Work instruction | Transcribe the data exactly, stopping after the "Question: Fit the" line.

Dataset excerpts |
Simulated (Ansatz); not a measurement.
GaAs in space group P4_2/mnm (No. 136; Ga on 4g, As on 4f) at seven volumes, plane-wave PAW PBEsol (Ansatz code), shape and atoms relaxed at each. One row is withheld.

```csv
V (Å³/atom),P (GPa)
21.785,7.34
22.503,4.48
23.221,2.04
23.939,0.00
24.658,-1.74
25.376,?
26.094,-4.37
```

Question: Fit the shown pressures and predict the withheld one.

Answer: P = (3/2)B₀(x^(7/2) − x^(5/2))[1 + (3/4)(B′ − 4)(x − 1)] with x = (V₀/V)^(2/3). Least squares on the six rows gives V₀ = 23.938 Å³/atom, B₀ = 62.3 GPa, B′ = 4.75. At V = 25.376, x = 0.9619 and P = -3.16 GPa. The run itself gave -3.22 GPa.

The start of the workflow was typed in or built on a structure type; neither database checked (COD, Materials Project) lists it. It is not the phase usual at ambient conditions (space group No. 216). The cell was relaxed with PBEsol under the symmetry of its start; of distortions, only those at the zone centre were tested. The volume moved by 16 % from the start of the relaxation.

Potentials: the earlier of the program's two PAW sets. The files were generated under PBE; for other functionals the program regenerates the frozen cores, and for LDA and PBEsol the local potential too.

Result |
Simulated (Ansatz); not a measurement.
GaAs in space group P4_2/mnm (No. 136; Ga on 4g, As on 4f) at seven volumes, plane-wave PAW PBEsol (Ansatz code), shape and atoms relaxed at each. One row is withheld.

```csv
V (Å³/atom),P (GPa)
21.785,7.34
22.503,4.48
23.221,2.04
23.939,0.00
24.658,-1.74
25.376,?
26.094,-4.37
```

Question: Fit the shown pressures and predict the withheld one.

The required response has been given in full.